WORK ITEM: Your response should consist of every line below, reproduced without alteration.

-------- GIVEN DATA

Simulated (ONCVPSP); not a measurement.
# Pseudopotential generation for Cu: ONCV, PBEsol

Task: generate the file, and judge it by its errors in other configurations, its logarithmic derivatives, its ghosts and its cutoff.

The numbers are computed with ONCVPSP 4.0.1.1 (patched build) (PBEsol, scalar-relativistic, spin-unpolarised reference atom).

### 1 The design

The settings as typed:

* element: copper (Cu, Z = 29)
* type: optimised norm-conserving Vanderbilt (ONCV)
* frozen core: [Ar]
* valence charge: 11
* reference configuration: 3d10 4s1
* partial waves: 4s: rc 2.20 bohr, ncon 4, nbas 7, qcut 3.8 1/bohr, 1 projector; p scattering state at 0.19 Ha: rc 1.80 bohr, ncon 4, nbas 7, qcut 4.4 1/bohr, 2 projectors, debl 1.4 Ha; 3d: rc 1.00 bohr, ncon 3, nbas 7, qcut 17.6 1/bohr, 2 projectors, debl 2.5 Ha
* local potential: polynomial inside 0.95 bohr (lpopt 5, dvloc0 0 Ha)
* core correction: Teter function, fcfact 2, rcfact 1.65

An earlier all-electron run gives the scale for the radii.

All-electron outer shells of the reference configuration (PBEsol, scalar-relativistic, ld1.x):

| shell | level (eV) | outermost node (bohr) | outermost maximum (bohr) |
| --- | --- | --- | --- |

----------------

RESPONSE AREA:
Simulated (ONCVPSP); not a measurement.
# Pseudopotential generation for Cu: ONCV, PBEsol

Task: generate the file, and judge it by its errors in other configurations, its logarithmic derivatives, its ghosts and its cutoff.

The numbers are computed with ONCVPSP 4.0.1.1 (patched build) (PBEsol, scalar-relativistic, spin-unpolarised reference atom).

### 1 The design

The settings as typed:

* element: copper (Cu, Z = 29)
* type: optimised norm-conserving Vanderbilt (ONCV)
* frozen core: [Ar]
* valence charge: 11
* reference configuration: 3d10 4s1
* partial waves: 4s: rc 2.20 bohr, ncon 4, nbas 7, qcut 3.8 1/bohr, 1 projector; p scattering state at 0.19 Ha: rc 1.80 bohr, ncon 4, nbas 7, qcut 4.4 1/bohr, 2 projectors, debl 1.4 Ha; 3d: rc 1.00 bohr, ncon 3, nbas 7, qcut 17.6 1/bohr, 2 projectors, debl 2.5 Ha
* local potential: polynomial inside 0.95 bohr (lpopt 5, dvloc0 0 Ha)
* core correction: Teter function, fcfact 2, rcfact 1.65

An earlier all-electron run gives the scale for the radii.

All-electron outer shells of the reference configuration (PBEsol, scalar-relativistic, ld1.x):

| shell | level (eV) | outermost node (bohr) | outermost maximum (bohr) |
| --- | --- | --- | --- |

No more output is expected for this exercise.